# Action item
Take the lines below between the one holding "# NaHg: further" and the one holding "Ansatz 0.2.0; DFT", inclusive, and copy them exactly. Add nothing.

# Stored data
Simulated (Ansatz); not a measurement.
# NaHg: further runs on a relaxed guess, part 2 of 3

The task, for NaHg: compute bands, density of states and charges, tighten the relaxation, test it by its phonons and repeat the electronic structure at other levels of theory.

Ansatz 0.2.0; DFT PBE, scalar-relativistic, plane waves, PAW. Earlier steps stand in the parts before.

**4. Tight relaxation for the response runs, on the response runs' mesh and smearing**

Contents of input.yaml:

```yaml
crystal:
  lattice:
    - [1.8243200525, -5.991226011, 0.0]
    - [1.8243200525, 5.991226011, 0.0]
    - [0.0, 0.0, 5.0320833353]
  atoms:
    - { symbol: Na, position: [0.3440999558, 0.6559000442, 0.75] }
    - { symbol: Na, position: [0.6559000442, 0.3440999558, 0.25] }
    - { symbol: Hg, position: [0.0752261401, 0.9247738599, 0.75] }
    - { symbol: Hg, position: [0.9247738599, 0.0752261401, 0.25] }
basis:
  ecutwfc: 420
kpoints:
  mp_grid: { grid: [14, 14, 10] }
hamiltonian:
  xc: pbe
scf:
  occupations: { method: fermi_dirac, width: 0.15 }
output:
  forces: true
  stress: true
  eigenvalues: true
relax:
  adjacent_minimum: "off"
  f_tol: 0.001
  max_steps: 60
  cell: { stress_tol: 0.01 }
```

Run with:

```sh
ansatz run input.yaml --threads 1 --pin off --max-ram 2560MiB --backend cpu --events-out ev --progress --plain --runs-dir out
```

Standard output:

# Solution
# NaHg: further runs on a relaxed guess, part 2 of 3

The task, for NaHg: compute bands, density of states and charges, tighten the relaxation, test it by its phonons and repeat the electronic structure at other levels of theory.

Ansatz 0.2.0; DFT PBE, scalar-relativistic, plane waves, PAW. Earlier steps stand in the parts before.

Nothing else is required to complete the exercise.